# REQUIRED ACTION:
Repeat the whole listing exactly, leaving nothing out.

# DATA SECTION:
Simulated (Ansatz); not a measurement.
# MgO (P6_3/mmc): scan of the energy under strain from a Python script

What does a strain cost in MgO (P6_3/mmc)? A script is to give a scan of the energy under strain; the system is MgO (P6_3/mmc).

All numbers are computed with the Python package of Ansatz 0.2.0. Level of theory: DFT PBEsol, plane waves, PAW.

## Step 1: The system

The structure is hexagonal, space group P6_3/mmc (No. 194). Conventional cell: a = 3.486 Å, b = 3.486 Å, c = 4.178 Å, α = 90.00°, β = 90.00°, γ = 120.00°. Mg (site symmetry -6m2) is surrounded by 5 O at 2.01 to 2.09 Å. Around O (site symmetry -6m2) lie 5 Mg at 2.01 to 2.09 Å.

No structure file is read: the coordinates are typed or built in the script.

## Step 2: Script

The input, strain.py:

# EXERCISE ANSWER:
Simulated (Ansatz); not a measurement.
# MgO (P6_3/mmc): scan of the energy under strain from a Python script

What does a strain cost in MgO (P6_3/mmc)? A script is to give a scan of the energy under strain; the system is MgO (P6_3/mmc).

All numbers are computed with the Python package of Ansatz 0.2.0. Level of theory: DFT PBEsol, plane waves, PAW.

## Step 1: The system

The structure is hexagonal, space group P6_3/mmc (No. 194). Conventional cell: a = 3.486 Å, b = 3.486 Å, c = 4.178 Å, α = 90.00°, β = 90.00°, γ = 120.00°. Mg (site symmetry -6m2) is surrounded by 5 O at 2.01 to 2.09 Å. Around O (site symmetry -6m2) lie 5 Mg at 2.01 to 2.09 Å.

No structure file is read: the coordinates are typed or built in the script.

## Step 2: Script

The input, strain.py:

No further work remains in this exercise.